◆ ◆ ◆ ◆ ◆ ◆ ◆
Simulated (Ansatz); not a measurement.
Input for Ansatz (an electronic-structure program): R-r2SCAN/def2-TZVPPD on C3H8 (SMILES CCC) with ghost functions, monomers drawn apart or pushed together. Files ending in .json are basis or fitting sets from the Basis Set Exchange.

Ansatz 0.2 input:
◆ ◆ ◆ ◆ ◆ ◆ ◆

== Requirement ==
Retype the records above in full, exactly.

== Task response ==
Simulated (Ansatz); not a measurement.
Input for Ansatz (an electronic-structure program): R-r2SCAN/def2-TZVPPD on C3H8 (SMILES CCC) with ghost functions, monomers drawn apart or pushed together. Files ending in .json are basis or fitting sets from the Basis Set Exchange.

Ansatz 0.2 input:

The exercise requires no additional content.